Work item: In the records that follow, find the line with "Modes are paired"; from there, retype every line exactly through the line with "Second derivatives magnify", which also belongs to the answer.

:::

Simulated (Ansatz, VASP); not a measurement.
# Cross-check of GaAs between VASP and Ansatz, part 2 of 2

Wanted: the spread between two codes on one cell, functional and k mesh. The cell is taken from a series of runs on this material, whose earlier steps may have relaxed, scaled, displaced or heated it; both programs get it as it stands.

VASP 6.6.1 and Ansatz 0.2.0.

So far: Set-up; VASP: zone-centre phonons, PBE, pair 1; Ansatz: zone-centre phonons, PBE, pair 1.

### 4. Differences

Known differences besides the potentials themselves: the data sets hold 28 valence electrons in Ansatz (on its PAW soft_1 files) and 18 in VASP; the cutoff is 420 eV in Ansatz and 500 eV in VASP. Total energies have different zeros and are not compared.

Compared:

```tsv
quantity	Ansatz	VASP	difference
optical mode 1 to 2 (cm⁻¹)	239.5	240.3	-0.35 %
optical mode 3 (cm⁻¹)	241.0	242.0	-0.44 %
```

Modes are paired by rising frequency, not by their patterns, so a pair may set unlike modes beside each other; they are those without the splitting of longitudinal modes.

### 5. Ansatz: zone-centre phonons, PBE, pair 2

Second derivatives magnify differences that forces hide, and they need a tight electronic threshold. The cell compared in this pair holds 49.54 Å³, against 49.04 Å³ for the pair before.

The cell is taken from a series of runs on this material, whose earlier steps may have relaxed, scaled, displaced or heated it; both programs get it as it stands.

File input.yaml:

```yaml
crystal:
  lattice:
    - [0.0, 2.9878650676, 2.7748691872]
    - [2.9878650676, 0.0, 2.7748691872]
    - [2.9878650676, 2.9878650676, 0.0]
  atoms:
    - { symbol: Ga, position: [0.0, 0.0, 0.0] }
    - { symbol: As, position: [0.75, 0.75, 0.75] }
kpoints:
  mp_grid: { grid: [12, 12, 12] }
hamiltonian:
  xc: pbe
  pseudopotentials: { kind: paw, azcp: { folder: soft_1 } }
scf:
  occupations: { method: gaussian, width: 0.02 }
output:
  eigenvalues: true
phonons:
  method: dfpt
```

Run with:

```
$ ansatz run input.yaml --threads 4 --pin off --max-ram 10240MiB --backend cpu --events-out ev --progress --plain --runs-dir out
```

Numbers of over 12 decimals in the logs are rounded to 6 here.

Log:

:::

Reply:
Modes are paired by rising frequency, not by their patterns, so a pair may set unlike modes beside each other; they are those without the splitting of longitudinal modes.

### 5. Ansatz: zone-centre phonons, PBE, pair 2

Second derivatives magnify differences that forces hide, and they need a tight electronic threshold. The cell compared in this pair holds 49.54 Å³, against 49.04 Å³ for the pair before.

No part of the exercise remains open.